### DATA EXTRACT
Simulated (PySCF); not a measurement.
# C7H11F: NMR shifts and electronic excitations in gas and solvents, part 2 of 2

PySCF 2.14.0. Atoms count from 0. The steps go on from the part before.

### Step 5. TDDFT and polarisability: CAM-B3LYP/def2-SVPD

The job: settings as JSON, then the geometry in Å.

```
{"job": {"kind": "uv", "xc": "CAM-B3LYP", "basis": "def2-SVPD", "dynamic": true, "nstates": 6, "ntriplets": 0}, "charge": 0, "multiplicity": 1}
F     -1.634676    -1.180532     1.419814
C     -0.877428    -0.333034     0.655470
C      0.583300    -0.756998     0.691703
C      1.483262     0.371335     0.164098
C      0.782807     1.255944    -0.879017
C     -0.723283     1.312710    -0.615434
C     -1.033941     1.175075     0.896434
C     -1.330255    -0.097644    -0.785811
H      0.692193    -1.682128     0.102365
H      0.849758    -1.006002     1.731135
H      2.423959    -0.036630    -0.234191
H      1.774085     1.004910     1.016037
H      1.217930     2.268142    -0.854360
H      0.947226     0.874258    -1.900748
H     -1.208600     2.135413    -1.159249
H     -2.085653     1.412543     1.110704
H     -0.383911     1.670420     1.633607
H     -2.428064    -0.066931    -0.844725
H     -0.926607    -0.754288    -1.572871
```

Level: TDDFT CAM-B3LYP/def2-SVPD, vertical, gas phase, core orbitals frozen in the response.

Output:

### ASSIGNED TASK
Your answer must be the lines from the first line of the records through the line containing "Level: TDDFT CAM-B3LYP/def2-SVPD, vertical, gas", copied exactly.

### REPLY
Simulated (PySCF); not a measurement.
# C7H11F: NMR shifts and electronic excitations in gas and solvents, part 2 of 2

PySCF 2.14.0. Atoms count from 0. The steps go on from the part before.

### Step 5. TDDFT and polarisability: CAM-B3LYP/def2-SVPD

The job: settings as JSON, then the geometry in Å.

```
{"job": {"kind": "uv", "xc": "CAM-B3LYP", "basis": "def2-SVPD", "dynamic": true, "nstates": 6, "ntriplets": 0}, "charge": 0, "multiplicity": 1}
F     -1.634676    -1.180532     1.419814
C     -0.877428    -0.333034     0.655470
C      0.583300    -0.756998     0.691703
C      1.483262     0.371335     0.164098
C      0.782807     1.255944    -0.879017
C     -0.723283     1.312710    -0.615434
C     -1.033941     1.175075     0.896434
C     -1.330255    -0.097644    -0.785811
H      0.692193    -1.682128     0.102365
H      0.849758    -1.006002     1.731135
H      2.423959    -0.036630    -0.234191
H      1.774085     1.004910     1.016037
H      1.217930     2.268142    -0.854360
H      0.947226     0.874258    -1.900748
H     -1.208600     2.135413    -1.159249
H     -2.085653     1.412543     1.110704
H     -0.383911     1.670420     1.633607
H     -2.428064    -0.066931    -0.844725
H     -0.926607    -0.754288    -1.572871
```

Level: TDDFT CAM-B3LYP/def2-SVPD, vertical, gas phase, core orbitals frozen in the response.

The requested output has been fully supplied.